Action item:
Each entry below needs to be reproduced exactly as given.

↓

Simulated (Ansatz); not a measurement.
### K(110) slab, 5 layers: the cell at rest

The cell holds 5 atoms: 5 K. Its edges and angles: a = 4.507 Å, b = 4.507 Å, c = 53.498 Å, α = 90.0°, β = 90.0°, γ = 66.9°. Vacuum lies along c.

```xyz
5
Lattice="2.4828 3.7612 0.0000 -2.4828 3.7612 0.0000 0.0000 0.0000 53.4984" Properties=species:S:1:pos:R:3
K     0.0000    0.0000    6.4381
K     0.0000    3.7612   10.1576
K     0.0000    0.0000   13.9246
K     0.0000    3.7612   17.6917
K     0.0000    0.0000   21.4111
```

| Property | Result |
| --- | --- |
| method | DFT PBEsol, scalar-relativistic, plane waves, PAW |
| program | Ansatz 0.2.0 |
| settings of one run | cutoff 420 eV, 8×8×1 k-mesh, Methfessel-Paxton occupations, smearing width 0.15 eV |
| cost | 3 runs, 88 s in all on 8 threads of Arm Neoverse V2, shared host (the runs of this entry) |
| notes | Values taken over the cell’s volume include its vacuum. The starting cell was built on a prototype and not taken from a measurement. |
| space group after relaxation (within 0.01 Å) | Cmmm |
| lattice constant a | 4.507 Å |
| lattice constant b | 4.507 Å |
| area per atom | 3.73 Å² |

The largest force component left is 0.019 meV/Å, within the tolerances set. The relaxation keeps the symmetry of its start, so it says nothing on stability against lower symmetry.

↑

Exercise response:
Simulated (Ansatz); not a measurement.
### K(110) slab, 5 layers: the cell at rest

The cell holds 5 atoms: 5 K. Its edges and angles: a = 4.507 Å, b = 4.507 Å, c = 53.498 Å, α = 90.0°, β = 90.0°, γ = 66.9°. Vacuum lies along c.

```xyz
5
Lattice="2.4828 3.7612 0.0000 -2.4828 3.7612 0.0000 0.0000 0.0000 53.4984" Properties=species:S:1:pos:R:3
K     0.0000    0.0000    6.4381
K     0.0000    3.7612   10.1576
K     0.0000    0.0000   13.9246
K     0.0000    3.7612   17.6917
K     0.0000    0.0000   21.4111
```

| Property | Result |
| --- | --- |
| method | DFT PBEsol, scalar-relativistic, plane waves, PAW |
| program | Ansatz 0.2.0 |
| settings of one run | cutoff 420 eV, 8×8×1 k-mesh, Methfessel-Paxton occupations, smearing width 0.15 eV |
| cost | 3 runs, 88 s in all on 8 threads of Arm Neoverse V2, shared host (the runs of this entry) |
| notes | Values taken over the cell’s volume include its vacuum. The starting cell was built on a prototype and not taken from a measurement. |
| space group after relaxation (within 0.01 Å) | Cmmm |
| lattice constant a | 4.507 Å |
| lattice constant b | 4.507 Å |
| area per atom | 3.73 Å² |

The largest force component left is 0.019 meV/Å, within the tolerances set. The relaxation keeps the symmetry of its start, so it says nothing on stability against lower symmetry.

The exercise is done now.